For the records below, output each line exactly as it appears, from the first through the line with "## Step 2: A first look".

GIVEN RECORDS.
○ ○ ○ ○

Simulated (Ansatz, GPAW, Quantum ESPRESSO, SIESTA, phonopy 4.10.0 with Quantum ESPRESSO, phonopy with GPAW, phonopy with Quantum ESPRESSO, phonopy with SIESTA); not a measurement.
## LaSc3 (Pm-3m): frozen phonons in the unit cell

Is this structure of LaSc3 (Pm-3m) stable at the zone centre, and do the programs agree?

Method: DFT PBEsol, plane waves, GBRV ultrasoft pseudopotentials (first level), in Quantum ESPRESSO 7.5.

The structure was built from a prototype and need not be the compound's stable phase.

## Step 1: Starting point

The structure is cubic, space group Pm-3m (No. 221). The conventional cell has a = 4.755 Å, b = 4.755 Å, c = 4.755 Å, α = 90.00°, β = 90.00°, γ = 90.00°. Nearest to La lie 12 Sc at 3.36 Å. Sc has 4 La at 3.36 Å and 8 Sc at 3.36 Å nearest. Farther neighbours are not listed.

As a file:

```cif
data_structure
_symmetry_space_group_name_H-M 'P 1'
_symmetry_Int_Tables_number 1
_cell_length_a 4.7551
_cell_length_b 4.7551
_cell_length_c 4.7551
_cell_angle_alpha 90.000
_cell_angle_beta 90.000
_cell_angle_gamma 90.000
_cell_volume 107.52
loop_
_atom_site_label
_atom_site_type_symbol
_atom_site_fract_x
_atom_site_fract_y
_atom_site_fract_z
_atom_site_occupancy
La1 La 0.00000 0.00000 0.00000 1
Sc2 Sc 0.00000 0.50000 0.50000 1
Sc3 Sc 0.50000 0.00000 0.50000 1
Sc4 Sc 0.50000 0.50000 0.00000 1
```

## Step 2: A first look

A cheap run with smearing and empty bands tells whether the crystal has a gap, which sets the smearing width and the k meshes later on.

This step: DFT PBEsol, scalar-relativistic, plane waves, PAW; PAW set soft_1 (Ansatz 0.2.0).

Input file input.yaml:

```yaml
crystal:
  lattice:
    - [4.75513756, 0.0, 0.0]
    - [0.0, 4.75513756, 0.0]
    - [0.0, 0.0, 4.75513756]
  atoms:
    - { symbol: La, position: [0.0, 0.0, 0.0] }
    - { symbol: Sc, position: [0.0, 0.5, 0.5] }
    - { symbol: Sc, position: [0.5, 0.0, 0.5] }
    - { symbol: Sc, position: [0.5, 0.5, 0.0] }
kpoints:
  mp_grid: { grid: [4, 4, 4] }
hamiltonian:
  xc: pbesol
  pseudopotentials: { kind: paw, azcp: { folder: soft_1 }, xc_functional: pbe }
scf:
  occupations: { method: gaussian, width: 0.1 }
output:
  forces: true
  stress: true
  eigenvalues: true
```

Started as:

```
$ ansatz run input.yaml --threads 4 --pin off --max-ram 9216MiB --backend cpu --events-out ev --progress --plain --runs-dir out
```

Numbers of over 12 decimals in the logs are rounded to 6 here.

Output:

○ ○ ○ ○

EXERCISE ANSWER.
Simulated (Ansatz, GPAW, Quantum ESPRESSO, SIESTA, phonopy 4.10.0 with Quantum ESPRESSO, phonopy with GPAW, phonopy with Quantum ESPRESSO, phonopy with SIESTA); not a measurement.
## LaSc3 (Pm-3m): frozen phonons in the unit cell

Is this structure of LaSc3 (Pm-3m) stable at the zone centre, and do the programs agree?

Method: DFT PBEsol, plane waves, GBRV ultrasoft pseudopotentials (first level), in Quantum ESPRESSO 7.5.

The structure was built from a prototype and need not be the compound's stable phase.

## Step 1: Starting point

The structure is cubic, space group Pm-3m (No. 221). The conventional cell has a = 4.755 Å, b = 4.755 Å, c = 4.755 Å, α = 90.00°, β = 90.00°, γ = 90.00°. Nearest to La lie 12 Sc at 3.36 Å. Sc has 4 La at 3.36 Å and 8 Sc at 3.36 Å nearest. Farther neighbours are not listed.

As a file:

```cif
data_structure
_symmetry_space_group_name_H-M 'P 1'
_symmetry_Int_Tables_number 1
_cell_length_a 4.7551
_cell_length_b 4.7551
_cell_length_c 4.7551
_cell_angle_alpha 90.000
_cell_angle_beta 90.000
_cell_angle_gamma 90.000
_cell_volume 107.52
loop_
_atom_site_label
_atom_site_type_symbol
_atom_site_fract_x
_atom_site_fract_y
_atom_site_fract_z
_atom_site_occupancy
La1 La 0.00000 0.00000 0.00000 1
Sc2 Sc 0.00000 0.50000 0.50000 1
Sc3 Sc 0.50000 0.00000 0.50000 1
Sc4 Sc 0.50000 0.50000 0.00000 1
```

## Step 2: A first look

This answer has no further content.